Each line of the material below is to be given again exactly.

Data records —
= = = = =
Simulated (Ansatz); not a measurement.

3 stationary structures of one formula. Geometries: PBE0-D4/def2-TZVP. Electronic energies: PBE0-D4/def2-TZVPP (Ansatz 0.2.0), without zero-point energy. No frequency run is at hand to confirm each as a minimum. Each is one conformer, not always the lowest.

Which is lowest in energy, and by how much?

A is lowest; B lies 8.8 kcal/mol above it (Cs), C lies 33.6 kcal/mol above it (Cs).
= = = = =

Exercise response —
Simulated (Ansatz); not a measurement.

3 stationary structures of one formula. Geometries: PBE0-D4/def2-TZVP. Electronic energies: PBE0-D4/def2-TZVPP (Ansatz 0.2.0), without zero-point energy. No frequency run is at hand to confirm each as a minimum. Each is one conformer, not always the lowest.

Which is lowest in energy, and by how much?

A is lowest; B lies 8.8 kcal/mol above it (Cs), C lies 33.6 kcal/mol above it (Cs).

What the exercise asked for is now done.